## Activity:
Your answer should be only the lines below from the one with "# Beyond one" to the one with "ABINIT 10.8.3; PBEsol", repeated exactly, ends included.

## Given records:
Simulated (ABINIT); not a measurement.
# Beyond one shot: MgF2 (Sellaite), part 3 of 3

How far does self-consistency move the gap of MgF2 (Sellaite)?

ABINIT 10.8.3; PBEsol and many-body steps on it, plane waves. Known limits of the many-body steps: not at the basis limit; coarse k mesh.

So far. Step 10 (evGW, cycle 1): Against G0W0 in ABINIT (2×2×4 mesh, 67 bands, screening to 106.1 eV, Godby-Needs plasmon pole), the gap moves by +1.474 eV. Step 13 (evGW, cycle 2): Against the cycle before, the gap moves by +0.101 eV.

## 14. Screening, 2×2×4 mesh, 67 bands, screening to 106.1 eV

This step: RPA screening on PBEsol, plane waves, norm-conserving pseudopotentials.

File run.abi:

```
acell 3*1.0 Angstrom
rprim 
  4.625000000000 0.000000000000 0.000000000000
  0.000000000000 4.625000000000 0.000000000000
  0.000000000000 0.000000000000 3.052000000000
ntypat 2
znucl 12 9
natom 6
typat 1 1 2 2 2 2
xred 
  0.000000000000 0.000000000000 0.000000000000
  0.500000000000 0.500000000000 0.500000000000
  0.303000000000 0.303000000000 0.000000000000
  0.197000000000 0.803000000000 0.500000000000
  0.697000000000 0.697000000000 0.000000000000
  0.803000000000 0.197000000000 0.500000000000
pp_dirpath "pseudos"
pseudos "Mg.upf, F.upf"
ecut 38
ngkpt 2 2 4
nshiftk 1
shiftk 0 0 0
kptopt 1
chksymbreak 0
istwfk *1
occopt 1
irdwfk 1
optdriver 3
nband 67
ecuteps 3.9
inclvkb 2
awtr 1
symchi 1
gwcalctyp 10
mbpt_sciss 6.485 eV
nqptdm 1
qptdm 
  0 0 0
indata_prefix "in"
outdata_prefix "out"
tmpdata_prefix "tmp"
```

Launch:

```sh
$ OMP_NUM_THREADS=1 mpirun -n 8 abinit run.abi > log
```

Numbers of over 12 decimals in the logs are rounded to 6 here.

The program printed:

## Expected answer:
# Beyond one shot: MgF2 (Sellaite), part 3 of 3

How far does self-consistency move the gap of MgF2 (Sellaite)?

ABINIT 10.8.3; PBEsol and many-body steps on it, plane waves. Known limits of the many-body steps: not at the basis limit; coarse k mesh.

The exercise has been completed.